» **GIVEN ENTRIES**
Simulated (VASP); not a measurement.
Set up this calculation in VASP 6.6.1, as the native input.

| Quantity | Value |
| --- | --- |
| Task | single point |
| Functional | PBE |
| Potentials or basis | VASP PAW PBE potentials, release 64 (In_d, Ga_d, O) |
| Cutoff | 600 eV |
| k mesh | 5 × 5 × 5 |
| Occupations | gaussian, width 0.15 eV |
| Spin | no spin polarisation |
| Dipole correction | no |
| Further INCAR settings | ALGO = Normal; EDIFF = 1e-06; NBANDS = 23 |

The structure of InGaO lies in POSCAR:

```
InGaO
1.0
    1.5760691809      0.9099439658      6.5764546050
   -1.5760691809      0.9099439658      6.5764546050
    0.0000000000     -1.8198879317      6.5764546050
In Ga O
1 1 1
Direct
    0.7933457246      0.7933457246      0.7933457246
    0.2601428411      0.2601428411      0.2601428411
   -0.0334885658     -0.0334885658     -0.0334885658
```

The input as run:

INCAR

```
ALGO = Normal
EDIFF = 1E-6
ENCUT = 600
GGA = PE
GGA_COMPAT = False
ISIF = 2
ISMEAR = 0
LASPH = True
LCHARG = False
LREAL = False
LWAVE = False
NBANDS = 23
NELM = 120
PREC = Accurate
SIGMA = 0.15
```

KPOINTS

» **WORK REQUEST**
Your answer should repeat every entry exactly.

» **RESULT**
Simulated (VASP); not a measurement.
Set up this calculation in VASP 6.6.1, as the native input.

| Quantity | Value |
| --- | --- |
| Task | single point |
| Functional | PBE |
| Potentials or basis | VASP PAW PBE potentials, release 64 (In_d, Ga_d, O) |
| Cutoff | 600 eV |
| k mesh | 5 × 5 × 5 |
| Occupations | gaussian, width 0.15 eV |
| Spin | no spin polarisation |
| Dipole correction | no |
| Further INCAR settings | ALGO = Normal; EDIFF = 1e-06; NBANDS = 23 |

The structure of InGaO lies in POSCAR:

```
InGaO
1.0
    1.5760691809      0.9099439658      6.5764546050
   -1.5760691809      0.9099439658      6.5764546050
    0.0000000000     -1.8198879317      6.5764546050
In Ga O
1 1 1
Direct
    0.7933457246      0.7933457246      0.7933457246
    0.2601428411      0.2601428411      0.2601428411
   -0.0334885658     -0.0334885658     -0.0334885658
```

The input as run:

INCAR

```
ALGO = Normal
EDIFF = 1E-6
ENCUT = 600
GGA = PE
GGA_COMPAT = False
ISIF = 2
ISMEAR = 0
LASPH = True
LCHARG = False
LREAL = False
LWAVE = False
NBANDS = 23
NELM = 120
PREC = Accurate
SIGMA = 0.15
```

KPOINTS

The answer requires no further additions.